— DATA LISTING —
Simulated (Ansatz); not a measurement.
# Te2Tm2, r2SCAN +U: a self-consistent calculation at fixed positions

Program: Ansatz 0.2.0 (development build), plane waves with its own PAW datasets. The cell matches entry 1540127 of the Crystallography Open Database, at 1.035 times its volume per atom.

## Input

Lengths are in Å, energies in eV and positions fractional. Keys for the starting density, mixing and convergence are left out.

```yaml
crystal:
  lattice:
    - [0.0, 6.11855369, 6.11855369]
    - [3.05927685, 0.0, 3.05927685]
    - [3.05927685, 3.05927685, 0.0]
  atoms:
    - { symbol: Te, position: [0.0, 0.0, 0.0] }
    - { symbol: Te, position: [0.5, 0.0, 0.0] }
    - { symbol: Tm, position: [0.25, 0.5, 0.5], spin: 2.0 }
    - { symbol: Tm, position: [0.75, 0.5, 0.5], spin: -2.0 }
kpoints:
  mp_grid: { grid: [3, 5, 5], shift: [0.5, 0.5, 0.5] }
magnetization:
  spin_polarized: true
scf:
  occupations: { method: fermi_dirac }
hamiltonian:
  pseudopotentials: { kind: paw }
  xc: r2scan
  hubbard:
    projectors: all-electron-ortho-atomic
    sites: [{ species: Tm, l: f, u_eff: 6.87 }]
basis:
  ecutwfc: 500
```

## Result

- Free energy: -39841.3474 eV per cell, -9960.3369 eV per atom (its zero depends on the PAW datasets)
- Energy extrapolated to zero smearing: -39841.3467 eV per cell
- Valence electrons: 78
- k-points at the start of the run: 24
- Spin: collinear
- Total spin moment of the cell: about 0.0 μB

— WORK INSTRUCTION —
Word for word, restate the whole of the material above.

— ANSWER BOX —
Simulated (Ansatz); not a measurement.
# Te2Tm2, r2SCAN +U: a self-consistent calculation at fixed positions

Program: Ansatz 0.2.0 (development build), plane waves with its own PAW datasets. The cell matches entry 1540127 of the Crystallography Open Database, at 1.035 times its volume per atom.

## Input

Lengths are in Å, energies in eV and positions fractional. Keys for the starting density, mixing and convergence are left out.

```yaml
crystal:
  lattice:
    - [0.0, 6.11855369, 6.11855369]
    - [3.05927685, 0.0, 3.05927685]
    - [3.05927685, 3.05927685, 0.0]
  atoms:
    - { symbol: Te, position: [0.0, 0.0, 0.0] }
    - { symbol: Te, position: [0.5, 0.0, 0.0] }
    - { symbol: Tm, position: [0.25, 0.5, 0.5], spin: 2.0 }
    - { symbol: Tm, position: [0.75, 0.5, 0.5], spin: -2.0 }
kpoints:
  mp_grid: { grid: [3, 5, 5], shift: [0.5, 0.5, 0.5] }
magnetization:
  spin_polarized: true
scf:
  occupations: { method: fermi_dirac }
hamiltonian:
  pseudopotentials: { kind: paw }
  xc: r2scan
  hubbard:
    projectors: all-electron-ortho-atomic
    sites: [{ species: Tm, l: f, u_eff: 6.87 }]
basis:
  ecutwfc: 500
```

## Result

- Free energy: -39841.3474 eV per cell, -9960.3369 eV per atom (its zero depends on the PAW datasets)
- Energy extrapolated to zero smearing: -39841.3467 eV per cell
- Valence electrons: 78
- k-points at the start of the run: 24
- Spin: collinear
- Total spin moment of the cell: about 0.0 μB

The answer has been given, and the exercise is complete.